─── SOURCE INFORMATION
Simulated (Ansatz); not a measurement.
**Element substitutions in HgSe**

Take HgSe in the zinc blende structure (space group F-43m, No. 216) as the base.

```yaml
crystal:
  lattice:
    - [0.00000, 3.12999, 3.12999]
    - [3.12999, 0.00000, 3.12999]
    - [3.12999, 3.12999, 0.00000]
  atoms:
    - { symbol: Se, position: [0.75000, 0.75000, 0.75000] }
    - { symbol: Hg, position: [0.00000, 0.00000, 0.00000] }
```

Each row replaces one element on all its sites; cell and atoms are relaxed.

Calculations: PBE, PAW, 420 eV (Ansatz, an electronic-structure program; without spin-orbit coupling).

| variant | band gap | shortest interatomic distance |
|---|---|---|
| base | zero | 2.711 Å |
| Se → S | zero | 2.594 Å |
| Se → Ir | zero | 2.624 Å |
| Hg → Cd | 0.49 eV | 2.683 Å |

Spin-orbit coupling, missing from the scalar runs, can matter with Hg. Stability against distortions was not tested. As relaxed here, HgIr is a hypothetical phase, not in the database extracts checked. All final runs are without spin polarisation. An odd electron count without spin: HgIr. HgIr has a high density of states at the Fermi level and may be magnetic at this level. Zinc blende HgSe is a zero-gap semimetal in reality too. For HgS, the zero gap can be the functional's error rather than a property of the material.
──────

Copy out only the lines above from the one with "zero | 2.594 Å |" to the one with "eV | 2.683 Å |", inclusive, exactly as they stand.

__TASK ANSWER__:
| Se → S | zero | 2.594 Å |
| Se → Ir | zero | 2.624 Å |
| Hg → Cd | 0.49 eV | 2.683 Å |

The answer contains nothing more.